§ EXERCISE: A word-for-word restatement of all the records is the required answer.

═══
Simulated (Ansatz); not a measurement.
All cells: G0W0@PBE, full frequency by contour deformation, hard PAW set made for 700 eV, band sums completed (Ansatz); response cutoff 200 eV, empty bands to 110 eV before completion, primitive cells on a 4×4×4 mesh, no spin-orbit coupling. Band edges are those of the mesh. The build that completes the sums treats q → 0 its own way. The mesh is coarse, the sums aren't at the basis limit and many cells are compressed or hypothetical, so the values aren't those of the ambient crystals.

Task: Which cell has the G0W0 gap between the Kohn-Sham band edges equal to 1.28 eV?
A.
═══

§ RESULT:
Simulated (Ansatz); not a measurement.
All cells: G0W0@PBE, full frequency by contour deformation, hard PAW set made for 700 eV, band sums completed (Ansatz); response cutoff 200 eV, empty bands to 110 eV before completion, primitive cells on a 4×4×4 mesh, no spin-orbit coupling. Band edges are those of the mesh. The build that completes the sums treats q → 0 its own way. The mesh is coarse, the sums aren't at the basis limit and many cells are compressed or hypothetical, so the values aren't those of the ambient crystals.

Task: Which cell has the G0W0 gap between the Kohn-Sham band edges equal to 1.28 eV?
A.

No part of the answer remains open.